──────── Given entries ────────

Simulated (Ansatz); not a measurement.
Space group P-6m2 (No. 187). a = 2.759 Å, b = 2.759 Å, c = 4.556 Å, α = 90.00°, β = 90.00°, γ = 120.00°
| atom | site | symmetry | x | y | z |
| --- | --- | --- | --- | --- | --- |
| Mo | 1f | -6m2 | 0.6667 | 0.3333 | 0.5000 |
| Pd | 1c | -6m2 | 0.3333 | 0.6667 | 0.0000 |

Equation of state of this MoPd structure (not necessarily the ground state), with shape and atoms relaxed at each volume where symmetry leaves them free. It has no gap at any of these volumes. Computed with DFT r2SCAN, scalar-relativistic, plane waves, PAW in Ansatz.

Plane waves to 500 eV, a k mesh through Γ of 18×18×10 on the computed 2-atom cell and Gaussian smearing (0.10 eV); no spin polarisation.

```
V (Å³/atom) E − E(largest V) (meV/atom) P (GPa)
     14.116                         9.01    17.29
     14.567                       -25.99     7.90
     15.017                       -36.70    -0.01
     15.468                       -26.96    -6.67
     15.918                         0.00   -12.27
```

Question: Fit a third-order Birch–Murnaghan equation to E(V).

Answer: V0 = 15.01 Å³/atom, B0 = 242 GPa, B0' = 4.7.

────────

● Assignment
Repeat the entries verbatim through the line with "0.6667 | 0.0000 |".

● Answer section
Simulated (Ansatz); not a measurement.
Space group P-6m2 (No. 187). a = 2.759 Å, b = 2.759 Å, c = 4.556 Å, α = 90.00°, β = 90.00°, γ = 120.00°
| atom | site | symmetry | x | y | z |
| --- | --- | --- | --- | --- | --- |
| Mo | 1f | -6m2 | 0.6667 | 0.3333 | 0.5000 |
| Pd | 1c | -6m2 | 0.3333 | 0.6667 | 0.0000 |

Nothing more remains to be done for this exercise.